* **Work task**:
Nothing but the lines from the start of the records through the line that contains "of (100), PBE**" is to be copied, and each is to be copied exactly.

---------- Records shown ----------

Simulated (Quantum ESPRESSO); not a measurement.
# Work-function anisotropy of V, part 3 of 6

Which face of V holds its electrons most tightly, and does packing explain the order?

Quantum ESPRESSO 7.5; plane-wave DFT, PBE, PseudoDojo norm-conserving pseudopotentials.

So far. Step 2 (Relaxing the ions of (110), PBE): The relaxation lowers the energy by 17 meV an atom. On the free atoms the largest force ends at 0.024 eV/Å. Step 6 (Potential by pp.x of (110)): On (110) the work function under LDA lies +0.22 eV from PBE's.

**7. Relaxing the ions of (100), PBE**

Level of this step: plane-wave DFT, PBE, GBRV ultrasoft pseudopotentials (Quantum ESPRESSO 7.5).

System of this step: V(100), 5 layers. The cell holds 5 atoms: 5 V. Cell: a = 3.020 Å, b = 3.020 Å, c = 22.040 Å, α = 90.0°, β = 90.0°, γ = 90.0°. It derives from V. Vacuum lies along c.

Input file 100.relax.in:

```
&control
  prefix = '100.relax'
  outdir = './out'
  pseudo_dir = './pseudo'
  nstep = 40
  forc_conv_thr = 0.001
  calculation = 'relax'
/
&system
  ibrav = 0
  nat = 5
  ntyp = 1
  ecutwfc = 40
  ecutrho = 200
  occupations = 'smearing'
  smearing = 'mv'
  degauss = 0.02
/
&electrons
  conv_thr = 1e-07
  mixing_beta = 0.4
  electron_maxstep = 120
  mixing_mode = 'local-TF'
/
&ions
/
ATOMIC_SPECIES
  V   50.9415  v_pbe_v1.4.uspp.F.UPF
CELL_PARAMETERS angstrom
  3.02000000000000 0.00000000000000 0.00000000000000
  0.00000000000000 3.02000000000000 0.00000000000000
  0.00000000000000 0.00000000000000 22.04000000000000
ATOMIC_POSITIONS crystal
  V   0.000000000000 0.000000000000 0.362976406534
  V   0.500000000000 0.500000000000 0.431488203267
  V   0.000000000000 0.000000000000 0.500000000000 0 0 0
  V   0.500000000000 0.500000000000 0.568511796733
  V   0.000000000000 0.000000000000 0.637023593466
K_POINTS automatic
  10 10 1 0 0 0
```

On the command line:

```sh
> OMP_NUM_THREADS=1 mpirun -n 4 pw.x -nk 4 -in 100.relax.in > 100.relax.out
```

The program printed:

----------

* **Answer space**:
Simulated (Quantum ESPRESSO); not a measurement.
# Work-function anisotropy of V, part 3 of 6

Which face of V holds its electrons most tightly, and does packing explain the order?

Quantum ESPRESSO 7.5; plane-wave DFT, PBE, PseudoDojo norm-conserving pseudopotentials.

So far. Step 2 (Relaxing the ions of (110), PBE): The relaxation lowers the energy by 17 meV an atom. On the free atoms the largest force ends at 0.024 eV/Å. Step 6 (Potential by pp.x of (110)): On (110) the work function under LDA lies +0.22 eV from PBE's.

**7. Relaxing the ions of (100), PBE**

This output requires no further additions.